Assignment ▸
Copy out, exactly, the first line of the entries below and every line after it through the one containing "(2) One run, at".

Excerpted records ▸
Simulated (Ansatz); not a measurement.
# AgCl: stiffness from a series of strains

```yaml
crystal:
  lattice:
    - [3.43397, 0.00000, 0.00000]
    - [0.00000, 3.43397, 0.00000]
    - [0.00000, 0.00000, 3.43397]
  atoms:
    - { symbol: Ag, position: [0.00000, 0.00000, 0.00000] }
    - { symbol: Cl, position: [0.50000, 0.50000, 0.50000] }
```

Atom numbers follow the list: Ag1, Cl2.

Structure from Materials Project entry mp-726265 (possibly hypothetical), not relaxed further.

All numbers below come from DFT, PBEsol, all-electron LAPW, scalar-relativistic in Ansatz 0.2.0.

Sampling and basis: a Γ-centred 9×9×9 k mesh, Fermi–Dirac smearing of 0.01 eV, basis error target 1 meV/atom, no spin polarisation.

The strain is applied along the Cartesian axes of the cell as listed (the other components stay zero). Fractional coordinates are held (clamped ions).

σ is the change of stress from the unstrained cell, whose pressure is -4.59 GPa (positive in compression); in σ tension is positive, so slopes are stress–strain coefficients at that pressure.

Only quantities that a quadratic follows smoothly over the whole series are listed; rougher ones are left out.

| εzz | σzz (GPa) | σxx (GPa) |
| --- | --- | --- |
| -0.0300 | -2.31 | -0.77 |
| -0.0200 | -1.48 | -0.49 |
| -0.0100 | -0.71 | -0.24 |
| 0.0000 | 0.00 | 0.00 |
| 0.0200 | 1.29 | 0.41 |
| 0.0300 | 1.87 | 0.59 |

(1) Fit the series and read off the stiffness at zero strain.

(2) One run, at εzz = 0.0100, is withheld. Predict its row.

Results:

Result ▸
Simulated (Ansatz); not a measurement.
# AgCl: stiffness from a series of strains

```yaml
crystal:
  lattice:
    - [3.43397, 0.00000, 0.00000]
    - [0.00000, 3.43397, 0.00000]
    - [0.00000, 0.00000, 3.43397]
  atoms:
    - { symbol: Ag, position: [0.00000, 0.00000, 0.00000] }
    - { symbol: Cl, position: [0.50000, 0.50000, 0.50000] }
```

Atom numbers follow the list: Ag1, Cl2.

Structure from Materials Project entry mp-726265 (possibly hypothetical), not relaxed further.

All numbers below come from DFT, PBEsol, all-electron LAPW, scalar-relativistic in Ansatz 0.2.0.

Sampling and basis: a Γ-centred 9×9×9 k mesh, Fermi–Dirac smearing of 0.01 eV, basis error target 1 meV/atom, no spin polarisation.

The strain is applied along the Cartesian axes of the cell as listed (the other components stay zero). Fractional coordinates are held (clamped ions).

σ is the change of stress from the unstrained cell, whose pressure is -4.59 GPa (positive in compression); in σ tension is positive, so slopes are stress–strain coefficients at that pressure.

Only quantities that a quadratic follows smoothly over the whole series are listed; rougher ones are left out.

| εzz | σzz (GPa) | σxx (GPa) |
| --- | --- | --- |
| -0.0300 | -2.31 | -0.77 |
| -0.0200 | -1.48 | -0.49 |
| -0.0100 | -0.71 | -0.24 |
| 0.0000 | 0.00 | 0.00 |
| 0.0200 | 1.29 | 0.41 |
| 0.0300 | 1.87 | 0.59 |

(1) Fit the series and read off the stiffness at zero strain.

(2) One run, at εzz = 0.0100, is withheld. Predict its row.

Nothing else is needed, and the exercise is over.